### Action item
Start at the first line of the material below and retype each line through the one containing "Lines of VASP's", exactly.

### Records supplied
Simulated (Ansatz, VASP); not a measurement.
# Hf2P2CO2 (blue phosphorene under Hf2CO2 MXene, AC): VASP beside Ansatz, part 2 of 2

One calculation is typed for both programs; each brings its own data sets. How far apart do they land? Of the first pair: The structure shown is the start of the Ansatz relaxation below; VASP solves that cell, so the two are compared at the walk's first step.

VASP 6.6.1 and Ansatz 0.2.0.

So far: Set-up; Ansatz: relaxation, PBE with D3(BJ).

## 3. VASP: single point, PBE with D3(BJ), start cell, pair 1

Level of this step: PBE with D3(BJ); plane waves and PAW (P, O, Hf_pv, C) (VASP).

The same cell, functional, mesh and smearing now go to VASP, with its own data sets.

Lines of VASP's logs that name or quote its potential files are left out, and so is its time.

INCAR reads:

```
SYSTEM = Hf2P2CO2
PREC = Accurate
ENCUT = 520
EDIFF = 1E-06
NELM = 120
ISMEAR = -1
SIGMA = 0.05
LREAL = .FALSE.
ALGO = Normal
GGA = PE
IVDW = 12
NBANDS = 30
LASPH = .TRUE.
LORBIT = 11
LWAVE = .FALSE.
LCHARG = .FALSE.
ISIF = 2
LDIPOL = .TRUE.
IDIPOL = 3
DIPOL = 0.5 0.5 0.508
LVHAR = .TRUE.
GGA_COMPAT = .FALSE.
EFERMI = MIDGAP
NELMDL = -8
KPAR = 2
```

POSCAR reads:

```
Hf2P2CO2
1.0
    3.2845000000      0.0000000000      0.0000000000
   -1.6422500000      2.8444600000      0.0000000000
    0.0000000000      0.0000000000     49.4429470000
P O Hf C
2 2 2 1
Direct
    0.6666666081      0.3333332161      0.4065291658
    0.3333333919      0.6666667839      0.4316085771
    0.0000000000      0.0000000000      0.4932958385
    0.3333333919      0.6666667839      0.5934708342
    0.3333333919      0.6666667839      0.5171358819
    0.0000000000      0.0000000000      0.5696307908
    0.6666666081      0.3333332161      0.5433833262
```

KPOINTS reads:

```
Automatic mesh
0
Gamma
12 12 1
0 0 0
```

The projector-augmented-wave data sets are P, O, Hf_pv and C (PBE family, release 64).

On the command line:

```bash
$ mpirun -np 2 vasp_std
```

### Exercise output
Simulated (Ansatz, VASP); not a measurement.
# Hf2P2CO2 (blue phosphorene under Hf2CO2 MXene, AC): VASP beside Ansatz, part 2 of 2

One calculation is typed for both programs; each brings its own data sets. How far apart do they land? Of the first pair: The structure shown is the start of the Ansatz relaxation below; VASP solves that cell, so the two are compared at the walk's first step.

VASP 6.6.1 and Ansatz 0.2.0.

So far: Set-up; Ansatz: relaxation, PBE with D3(BJ).

## 3. VASP: single point, PBE with D3(BJ), start cell, pair 1

Level of this step: PBE with D3(BJ); plane waves and PAW (P, O, Hf_pv, C) (VASP).

The same cell, functional, mesh and smearing now go to VASP, with its own data sets.

Lines of VASP's logs that name or quote its potential files are left out, and so is its time.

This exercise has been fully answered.